* **Extracted material**
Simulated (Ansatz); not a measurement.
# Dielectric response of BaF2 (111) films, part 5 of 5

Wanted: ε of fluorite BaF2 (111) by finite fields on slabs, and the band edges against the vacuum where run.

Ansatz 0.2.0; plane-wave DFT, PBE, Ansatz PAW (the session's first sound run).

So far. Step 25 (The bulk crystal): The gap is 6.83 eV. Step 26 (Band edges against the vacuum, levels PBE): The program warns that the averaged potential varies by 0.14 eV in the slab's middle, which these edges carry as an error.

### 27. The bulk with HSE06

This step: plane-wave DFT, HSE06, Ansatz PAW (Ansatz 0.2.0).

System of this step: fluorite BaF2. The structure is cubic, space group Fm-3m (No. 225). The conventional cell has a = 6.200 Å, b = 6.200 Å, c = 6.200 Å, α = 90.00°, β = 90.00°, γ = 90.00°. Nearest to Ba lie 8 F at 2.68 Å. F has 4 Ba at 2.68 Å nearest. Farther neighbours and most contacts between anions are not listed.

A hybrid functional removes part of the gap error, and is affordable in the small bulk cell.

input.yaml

* **Action item**
Give again, word for word, the lines of the listing, starting at its first line and ending with the line containing "Wanted: ε of".

* **Result**
Simulated (Ansatz); not a measurement.
# Dielectric response of BaF2 (111) films, part 5 of 5

Wanted: ε of fluorite BaF2 (111) by finite fields on slabs, and the band edges against the vacuum where run.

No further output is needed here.